◆ Data supplied
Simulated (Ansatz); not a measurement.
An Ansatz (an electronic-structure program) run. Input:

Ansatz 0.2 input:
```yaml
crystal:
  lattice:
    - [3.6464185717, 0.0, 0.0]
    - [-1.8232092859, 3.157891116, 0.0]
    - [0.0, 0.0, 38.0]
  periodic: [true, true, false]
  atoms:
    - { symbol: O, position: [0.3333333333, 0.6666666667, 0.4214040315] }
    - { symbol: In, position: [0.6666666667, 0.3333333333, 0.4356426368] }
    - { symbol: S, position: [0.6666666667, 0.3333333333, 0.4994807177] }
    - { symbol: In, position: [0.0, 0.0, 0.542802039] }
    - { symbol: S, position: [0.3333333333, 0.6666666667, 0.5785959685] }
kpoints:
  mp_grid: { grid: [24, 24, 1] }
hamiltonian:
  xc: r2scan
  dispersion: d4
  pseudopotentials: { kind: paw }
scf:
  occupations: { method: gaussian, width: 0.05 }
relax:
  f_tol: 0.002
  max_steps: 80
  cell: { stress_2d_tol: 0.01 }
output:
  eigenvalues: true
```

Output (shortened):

◆ Assignment
Every entry must come back exactly as written above.

◆ Task answer
Simulated (Ansatz); not a measurement.
An Ansatz (an electronic-structure program) run. Input:

Ansatz 0.2 input:
```yaml
crystal:
  lattice:
    - [3.6464185717, 0.0, 0.0]
    - [-1.8232092859, 3.157891116, 0.0]
    - [0.0, 0.0, 38.0]
  periodic: [true, true, false]
  atoms:
    - { symbol: O, position: [0.3333333333, 0.6666666667, 0.4214040315] }
    - { symbol: In, position: [0.6666666667, 0.3333333333, 0.4356426368] }
    - { symbol: S, position: [0.6666666667, 0.3333333333, 0.4994807177] }
    - { symbol: In, position: [0.0, 0.0, 0.542802039] }
    - { symbol: S, position: [0.3333333333, 0.6666666667, 0.5785959685] }
kpoints:
  mp_grid: { grid: [24, 24, 1] }
hamiltonian:
  xc: r2scan
  dispersion: d4
  pseudopotentials: { kind: paw }
scf:
  occupations: { method: gaussian, width: 0.05 }
relax:
  f_tol: 0.002
  max_steps: 80
  cell: { stress_2d_tol: 0.01 }
output:
  eigenvalues: true
```

Output (shortened):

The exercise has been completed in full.